**ACTIVITY**: Exactly as written, set down every entry once more.

═════ DATASET RECORDS ═════

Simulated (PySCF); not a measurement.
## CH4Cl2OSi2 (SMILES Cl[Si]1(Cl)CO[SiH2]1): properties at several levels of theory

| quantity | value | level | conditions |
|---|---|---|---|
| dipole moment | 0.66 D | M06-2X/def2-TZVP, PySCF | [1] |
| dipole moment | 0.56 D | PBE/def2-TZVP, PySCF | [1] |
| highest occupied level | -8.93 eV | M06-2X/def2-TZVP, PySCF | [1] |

═════

**WORKED SOLUTION**:
Simulated (PySCF); not a measurement.
## CH4Cl2OSi2 (SMILES Cl[Si]1(Cl)CO[SiH2]1): properties at several levels of theory

| quantity | value | level | conditions |
|---|---|---|---|
| dipole moment | 0.66 D | M06-2X/def2-TZVP, PySCF | [1] |
| dipole moment | 0.56 D | PBE/def2-TZVP, PySCF | [1] |
| highest occupied level | -8.93 eV | M06-2X/def2-TZVP, PySCF | [1] |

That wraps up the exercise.